● ● ● ● ● ● ●
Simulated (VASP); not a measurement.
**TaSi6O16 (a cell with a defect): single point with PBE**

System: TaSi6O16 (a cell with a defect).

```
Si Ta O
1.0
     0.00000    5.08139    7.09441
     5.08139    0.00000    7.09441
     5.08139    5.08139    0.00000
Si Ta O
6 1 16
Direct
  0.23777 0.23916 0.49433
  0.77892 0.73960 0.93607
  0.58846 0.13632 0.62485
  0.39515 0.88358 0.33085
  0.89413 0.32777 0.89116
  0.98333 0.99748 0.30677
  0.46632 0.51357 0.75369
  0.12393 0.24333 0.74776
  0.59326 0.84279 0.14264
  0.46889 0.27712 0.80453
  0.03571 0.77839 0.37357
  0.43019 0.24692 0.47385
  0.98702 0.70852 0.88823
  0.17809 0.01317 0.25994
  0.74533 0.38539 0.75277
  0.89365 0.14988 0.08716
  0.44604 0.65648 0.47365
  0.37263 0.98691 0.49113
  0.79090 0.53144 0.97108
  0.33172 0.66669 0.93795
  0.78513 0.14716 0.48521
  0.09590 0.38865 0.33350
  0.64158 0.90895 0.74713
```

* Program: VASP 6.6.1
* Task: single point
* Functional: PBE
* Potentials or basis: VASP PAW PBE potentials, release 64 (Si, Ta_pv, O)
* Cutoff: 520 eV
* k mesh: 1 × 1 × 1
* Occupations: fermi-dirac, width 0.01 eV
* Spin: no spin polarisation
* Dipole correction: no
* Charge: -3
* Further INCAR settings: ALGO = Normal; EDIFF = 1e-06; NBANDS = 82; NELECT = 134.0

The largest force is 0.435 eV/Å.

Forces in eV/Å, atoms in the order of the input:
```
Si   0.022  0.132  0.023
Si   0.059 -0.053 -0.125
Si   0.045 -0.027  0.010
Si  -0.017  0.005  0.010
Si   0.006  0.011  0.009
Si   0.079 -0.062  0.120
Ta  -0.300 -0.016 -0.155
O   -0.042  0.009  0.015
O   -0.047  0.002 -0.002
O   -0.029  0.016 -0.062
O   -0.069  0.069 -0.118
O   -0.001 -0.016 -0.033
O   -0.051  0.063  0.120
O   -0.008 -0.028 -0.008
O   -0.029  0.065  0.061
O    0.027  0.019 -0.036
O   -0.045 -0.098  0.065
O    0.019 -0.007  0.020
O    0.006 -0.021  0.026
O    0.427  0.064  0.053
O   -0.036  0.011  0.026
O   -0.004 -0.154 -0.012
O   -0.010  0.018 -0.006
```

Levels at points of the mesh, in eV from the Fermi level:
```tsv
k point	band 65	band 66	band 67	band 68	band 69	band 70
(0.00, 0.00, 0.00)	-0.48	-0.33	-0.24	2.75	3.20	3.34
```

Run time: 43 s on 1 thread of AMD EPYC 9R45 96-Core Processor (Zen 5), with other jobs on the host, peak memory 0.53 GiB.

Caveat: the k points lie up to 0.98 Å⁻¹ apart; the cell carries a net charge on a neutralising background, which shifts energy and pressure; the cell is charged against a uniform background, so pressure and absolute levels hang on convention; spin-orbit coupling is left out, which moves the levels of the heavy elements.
● ● ● ● ● ● ●

Retype only the lines above between the line with "Forces in eV/Å, atoms" and the line with "Run time: 43", counting those two lines as well, and keep every character as it is.

Forces in eV/Å, atoms in the order of the input:
```
Si   0.022  0.132  0.023
Si   0.059 -0.053 -0.125
Si   0.045 -0.027  0.010
Si  -0.017  0.005  0.010
Si   0.006  0.011  0.009
Si   0.079 -0.062  0.120
Ta  -0.300 -0.016 -0.155
O   -0.042  0.009  0.015
O   -0.047  0.002 -0.002
O   -0.029  0.016 -0.062
O   -0.069  0.069 -0.118
O   -0.001 -0.016 -0.033
O   -0.051  0.063  0.120
O   -0.008 -0.028 -0.008
O   -0.029  0.065  0.061
O    0.027  0.019 -0.036
O   -0.045 -0.098  0.065
O    0.019 -0.007  0.020
O    0.006 -0.021  0.026
O    0.427  0.064  0.053
O   -0.036  0.011  0.026
O   -0.004 -0.154 -0.012
O   -0.010  0.018 -0.006
```

Levels at points of the mesh, in eV from the Fermi level:
```tsv
k point	band 65	band 66	band 67	band 68	band 69	band 70
(0.00, 0.00, 0.00)	-0.48	-0.33	-0.24	2.75	3.20	3.34
```

Run time: 43 s on 1 thread of AMD EPYC 9R45 96-Core Processor (Zen 5), with other jobs on the host, peak memory 0.53 GiB.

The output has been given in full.